-------- PROVIDED DATA --------

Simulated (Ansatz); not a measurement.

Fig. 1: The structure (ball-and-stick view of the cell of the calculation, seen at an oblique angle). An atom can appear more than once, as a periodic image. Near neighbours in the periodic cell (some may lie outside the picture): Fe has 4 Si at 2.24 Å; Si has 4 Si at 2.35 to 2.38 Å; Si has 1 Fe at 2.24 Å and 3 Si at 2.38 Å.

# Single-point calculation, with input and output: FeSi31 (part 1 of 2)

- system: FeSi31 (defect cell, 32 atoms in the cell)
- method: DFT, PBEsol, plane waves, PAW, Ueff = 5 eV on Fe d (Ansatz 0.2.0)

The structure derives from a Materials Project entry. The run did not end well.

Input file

--------

**WORK INSTRUCTION**
Each line from the beginning of the entries to the line with "The structure derives" must be repeated exactly, with both end lines kept and no other lines given.

**WRITTEN SOLUTION**
Simulated (Ansatz); not a measurement.

Fig. 1: The structure (ball-and-stick view of the cell of the calculation, seen at an oblique angle). An atom can appear more than once, as a periodic image. Near neighbours in the periodic cell (some may lie outside the picture): Fe has 4 Si at 2.24 Å; Si has 4 Si at 2.35 to 2.38 Å; Si has 1 Fe at 2.24 Å and 3 Si at 2.38 Å.

# Single-point calculation, with input and output: FeSi31 (part 1 of 2)

- system: FeSi31 (defect cell, 32 atoms in the cell)
- method: DFT, PBEsol, plane waves, PAW, Ueff = 5 eV on Fe d (Ansatz 0.2.0)

The structure derives from a Materials Project entry. The run did not end well.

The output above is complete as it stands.